Exactly as they appear, copy the lines from the start of the entries below to the line containing "C3H3FO: 8 atoms, total", both ends included.

────

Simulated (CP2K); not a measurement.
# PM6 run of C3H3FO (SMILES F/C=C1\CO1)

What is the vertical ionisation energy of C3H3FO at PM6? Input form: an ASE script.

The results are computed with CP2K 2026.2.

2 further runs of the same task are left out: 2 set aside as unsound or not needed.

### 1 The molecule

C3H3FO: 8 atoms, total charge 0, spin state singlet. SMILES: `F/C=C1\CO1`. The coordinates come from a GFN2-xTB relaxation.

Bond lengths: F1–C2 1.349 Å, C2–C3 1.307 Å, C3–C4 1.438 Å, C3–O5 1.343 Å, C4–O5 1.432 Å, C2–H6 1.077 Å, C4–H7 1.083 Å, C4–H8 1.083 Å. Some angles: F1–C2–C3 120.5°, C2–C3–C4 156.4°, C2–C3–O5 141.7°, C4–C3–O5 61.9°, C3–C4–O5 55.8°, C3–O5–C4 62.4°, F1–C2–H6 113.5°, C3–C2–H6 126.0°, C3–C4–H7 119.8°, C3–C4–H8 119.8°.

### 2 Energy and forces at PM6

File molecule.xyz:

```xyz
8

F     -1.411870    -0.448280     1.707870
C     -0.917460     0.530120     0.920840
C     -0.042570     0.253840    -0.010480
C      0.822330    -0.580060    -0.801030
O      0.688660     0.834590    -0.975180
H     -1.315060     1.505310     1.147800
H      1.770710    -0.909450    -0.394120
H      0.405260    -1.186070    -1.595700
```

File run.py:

────

Response box
Simulated (CP2K); not a measurement.
# PM6 run of C3H3FO (SMILES F/C=C1\CO1)

What is the vertical ionisation energy of C3H3FO at PM6? Input form: an ASE script.

The results are computed with CP2K 2026.2.

2 further runs of the same task are left out: 2 set aside as unsound or not needed.

### 1 The molecule

C3H3FO: 8 atoms, total charge 0, spin state singlet. SMILES: `F/C=C1\CO1`. The coordinates come from a GFN2-xTB relaxation.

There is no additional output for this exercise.